> [Requirement]
Nothing may be changed. Give the entries below again exactly.

> [Data for review]
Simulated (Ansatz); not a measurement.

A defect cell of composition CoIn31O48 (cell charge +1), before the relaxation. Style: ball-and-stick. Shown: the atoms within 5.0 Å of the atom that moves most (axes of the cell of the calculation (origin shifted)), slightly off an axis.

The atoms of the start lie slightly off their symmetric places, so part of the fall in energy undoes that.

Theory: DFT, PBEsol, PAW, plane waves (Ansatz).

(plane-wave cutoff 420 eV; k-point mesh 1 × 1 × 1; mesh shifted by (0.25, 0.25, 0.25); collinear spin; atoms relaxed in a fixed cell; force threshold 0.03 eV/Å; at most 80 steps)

> [Response box]
Simulated (Ansatz); not a measurement.

A defect cell of composition CoIn31O48 (cell charge +1), before the relaxation. Style: ball-and-stick. Shown: the atoms within 5.0 Å of the atom that moves most (axes of the cell of the calculation (origin shifted)), slightly off an axis.

The atoms of the start lie slightly off their symmetric places, so part of the fall in energy undoes that.

Theory: DFT, PBEsol, PAW, plane waves (Ansatz).

(plane-wave cutoff 420 eV; k-point mesh 1 × 1 × 1; mesh shifted by (0.25, 0.25, 0.25); collinear spin; atoms relaxed in a fixed cell; force threshold 0.03 eV/Å; at most 80 steps)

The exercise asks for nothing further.